### Work item
An exact copy of the data below is required; return it in full.

########

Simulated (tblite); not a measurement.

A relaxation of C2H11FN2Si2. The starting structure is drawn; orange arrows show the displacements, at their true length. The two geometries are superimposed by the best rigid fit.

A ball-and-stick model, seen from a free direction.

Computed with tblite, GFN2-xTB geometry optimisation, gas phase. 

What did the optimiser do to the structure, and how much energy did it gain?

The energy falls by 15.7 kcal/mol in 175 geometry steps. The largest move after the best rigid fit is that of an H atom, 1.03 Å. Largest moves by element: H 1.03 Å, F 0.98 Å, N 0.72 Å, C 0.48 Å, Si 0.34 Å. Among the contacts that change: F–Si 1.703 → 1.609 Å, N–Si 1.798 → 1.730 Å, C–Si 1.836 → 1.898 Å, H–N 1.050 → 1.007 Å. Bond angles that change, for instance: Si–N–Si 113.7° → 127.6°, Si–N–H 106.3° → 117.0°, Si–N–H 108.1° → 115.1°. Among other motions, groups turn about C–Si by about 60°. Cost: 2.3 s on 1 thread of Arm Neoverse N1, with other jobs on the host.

########

### Written solution
Simulated (tblite); not a measurement.

A relaxation of C2H11FN2Si2. The starting structure is drawn; orange arrows show the displacements, at their true length. The two geometries are superimposed by the best rigid fit.

A ball-and-stick model, seen from a free direction.

Computed with tblite, GFN2-xTB geometry optimisation, gas phase. 

What did the optimiser do to the structure, and how much energy did it gain?

The energy falls by 15.7 kcal/mol in 175 geometry steps. The largest move after the best rigid fit is that of an H atom, 1.03 Å. Largest moves by element: H 1.03 Å, F 0.98 Å, N 0.72 Å, C 0.48 Å, Si 0.34 Å. Among the contacts that change: F–Si 1.703 → 1.609 Å, N–Si 1.798 → 1.730 Å, C–Si 1.836 → 1.898 Å, H–N 1.050 → 1.007 Å. Bond angles that change, for instance: Si–N–Si 113.7° → 127.6°, Si–N–H 106.3° → 117.0°, Si–N–H 108.1° → 115.1°. Among other motions, groups turn about C–Si by about 60°. Cost: 2.3 s on 1 thread of Arm Neoverse N1, with other jobs on the host.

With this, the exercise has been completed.